════════════════════

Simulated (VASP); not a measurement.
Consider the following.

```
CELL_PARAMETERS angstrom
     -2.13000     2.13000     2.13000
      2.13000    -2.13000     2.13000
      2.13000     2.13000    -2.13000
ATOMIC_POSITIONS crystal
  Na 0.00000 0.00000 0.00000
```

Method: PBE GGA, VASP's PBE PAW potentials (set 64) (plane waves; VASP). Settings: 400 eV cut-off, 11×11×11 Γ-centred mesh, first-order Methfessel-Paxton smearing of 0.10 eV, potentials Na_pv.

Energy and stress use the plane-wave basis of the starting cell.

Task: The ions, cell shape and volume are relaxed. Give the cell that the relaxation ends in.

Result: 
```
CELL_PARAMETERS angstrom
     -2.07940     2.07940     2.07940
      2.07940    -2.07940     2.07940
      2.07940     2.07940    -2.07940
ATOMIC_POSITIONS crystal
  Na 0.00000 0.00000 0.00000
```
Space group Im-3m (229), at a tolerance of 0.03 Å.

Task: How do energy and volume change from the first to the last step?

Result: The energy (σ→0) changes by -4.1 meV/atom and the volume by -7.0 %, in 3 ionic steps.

════════════════════

## WORK ITEM
Restate the data above word for word. Leave nothing out.

## EXERCISE SOLUTION
Simulated (VASP); not a measurement.
Consider the following.

```
CELL_PARAMETERS angstrom
     -2.13000     2.13000     2.13000
      2.13000    -2.13000     2.13000
      2.13000     2.13000    -2.13000
ATOMIC_POSITIONS crystal
  Na 0.00000 0.00000 0.00000
```

Method: PBE GGA, VASP's PBE PAW potentials (set 64) (plane waves; VASP). Settings: 400 eV cut-off, 11×11×11 Γ-centred mesh, first-order Methfessel-Paxton smearing of 0.10 eV, potentials Na_pv.

Energy and stress use the plane-wave basis of the starting cell.

Task: The ions, cell shape and volume are relaxed. Give the cell that the relaxation ends in.

Result: 
```
CELL_PARAMETERS angstrom
     -2.07940     2.07940     2.07940
      2.07940    -2.07940     2.07940
      2.07940     2.07940    -2.07940
ATOMIC_POSITIONS crystal
  Na 0.00000 0.00000 0.00000
```
Space group Im-3m (229), at a tolerance of 0.03 Å.

Task: How do energy and volume change from the first to the last step?

Result: The energy (σ→0) changes by -4.1 meV/atom and the volume by -7.0 %, in 3 ionic steps.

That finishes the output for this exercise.